* GIVEN DATA:
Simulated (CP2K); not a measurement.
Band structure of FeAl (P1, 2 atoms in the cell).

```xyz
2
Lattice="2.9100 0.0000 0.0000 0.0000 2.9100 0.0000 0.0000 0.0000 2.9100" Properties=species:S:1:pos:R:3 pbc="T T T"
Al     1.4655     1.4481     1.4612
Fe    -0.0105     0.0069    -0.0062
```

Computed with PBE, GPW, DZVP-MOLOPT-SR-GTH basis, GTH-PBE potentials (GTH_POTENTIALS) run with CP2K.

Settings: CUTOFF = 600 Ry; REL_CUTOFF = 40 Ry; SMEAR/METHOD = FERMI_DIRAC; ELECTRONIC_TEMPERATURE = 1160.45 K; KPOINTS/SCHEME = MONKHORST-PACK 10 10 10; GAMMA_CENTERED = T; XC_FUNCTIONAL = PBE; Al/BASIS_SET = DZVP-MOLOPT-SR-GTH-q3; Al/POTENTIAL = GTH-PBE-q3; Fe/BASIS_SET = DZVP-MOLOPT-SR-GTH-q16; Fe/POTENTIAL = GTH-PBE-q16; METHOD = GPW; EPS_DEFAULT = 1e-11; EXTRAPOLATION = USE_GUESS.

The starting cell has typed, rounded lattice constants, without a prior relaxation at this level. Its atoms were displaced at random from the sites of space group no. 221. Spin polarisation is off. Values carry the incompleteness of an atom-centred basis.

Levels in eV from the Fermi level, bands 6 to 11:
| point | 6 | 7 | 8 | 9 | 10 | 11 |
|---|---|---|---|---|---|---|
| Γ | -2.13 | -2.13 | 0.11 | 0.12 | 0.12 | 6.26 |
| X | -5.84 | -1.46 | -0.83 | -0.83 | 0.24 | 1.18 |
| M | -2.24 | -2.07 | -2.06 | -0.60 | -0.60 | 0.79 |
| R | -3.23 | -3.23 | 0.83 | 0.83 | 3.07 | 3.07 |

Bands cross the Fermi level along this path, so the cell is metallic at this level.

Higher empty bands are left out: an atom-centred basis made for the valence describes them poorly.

* WORK INSTRUCTION:
Return the opening line of the data and every line after it through the line containing "Computed with PBE, GPW, DZVP-MOLOPT-SR-GTH", please, exactly as written and with nothing added.

* EXERCISE ANSWER:
Simulated (CP2K); not a measurement.
Band structure of FeAl (P1, 2 atoms in the cell).

```xyz
2
Lattice="2.9100 0.0000 0.0000 0.0000 2.9100 0.0000 0.0000 0.0000 2.9100" Properties=species:S:1:pos:R:3 pbc="T T T"
Al     1.4655     1.4481     1.4612
Fe    -0.0105     0.0069    -0.0062
```

Computed with PBE, GPW, DZVP-MOLOPT-SR-GTH basis, GTH-PBE potentials (GTH_POTENTIALS) run with CP2K.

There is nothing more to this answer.